## Work order
The lines to reproduce run from the first one below to the line containing "C: 1518 cm⁻¹, H–C–H bending", both included. Reproduce them exactly and nothing else.

## Material shown
= = = = = = =
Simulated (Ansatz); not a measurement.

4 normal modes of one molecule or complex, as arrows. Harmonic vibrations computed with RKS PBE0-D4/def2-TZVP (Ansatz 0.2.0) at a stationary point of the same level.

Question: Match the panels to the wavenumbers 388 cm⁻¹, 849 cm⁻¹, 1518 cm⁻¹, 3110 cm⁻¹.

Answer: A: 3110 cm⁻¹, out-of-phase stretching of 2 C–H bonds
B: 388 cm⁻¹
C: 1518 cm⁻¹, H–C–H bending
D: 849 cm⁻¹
= = = = = = =

## Task response
Simulated (Ansatz); not a measurement.

4 normal modes of one molecule or complex, as arrows. Harmonic vibrations computed with RKS PBE0-D4/def2-TZVP (Ansatz 0.2.0) at a stationary point of the same level.

Question: Match the panels to the wavenumbers 388 cm⁻¹, 849 cm⁻¹, 1518 cm⁻¹, 3110 cm⁻¹.

Answer: A: 3110 cm⁻¹, out-of-phase stretching of 2 C–H bonds
B: 388 cm⁻¹
C: 1518 cm⁻¹, H–C–H bending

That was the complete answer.